● ● ●

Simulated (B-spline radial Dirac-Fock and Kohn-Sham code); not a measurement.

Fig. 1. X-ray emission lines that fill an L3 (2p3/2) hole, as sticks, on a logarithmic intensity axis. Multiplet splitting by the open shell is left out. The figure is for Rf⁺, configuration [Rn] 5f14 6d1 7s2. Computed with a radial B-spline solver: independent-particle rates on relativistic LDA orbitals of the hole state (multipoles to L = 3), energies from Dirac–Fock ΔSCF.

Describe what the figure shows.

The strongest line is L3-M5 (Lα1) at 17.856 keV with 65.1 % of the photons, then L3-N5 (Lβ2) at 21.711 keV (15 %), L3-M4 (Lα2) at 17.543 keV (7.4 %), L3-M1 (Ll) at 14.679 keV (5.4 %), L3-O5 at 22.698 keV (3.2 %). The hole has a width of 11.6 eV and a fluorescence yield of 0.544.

● ● ●

## Task item
Starting at the first line of the entries above, please extract each line up to and including the line with "Fig. 1. X-ray", unchanged, and add nothing.

## Result
Simulated (B-spline radial Dirac-Fock and Kohn-Sham code); not a measurement.

Fig. 1. X-ray emission lines that fill an L3 (2p3/2) hole, as sticks, on a logarithmic intensity axis. Multiplet splitting by the open shell is left out. The figure is for Rf⁺, configuration [Rn] 5f14 6d1 7s2. Computed with a radial B-spline solver: independent-particle rates on relativistic LDA orbitals of the hole state (multipoles to L = 3), energies from Dirac–Fock ΔSCF.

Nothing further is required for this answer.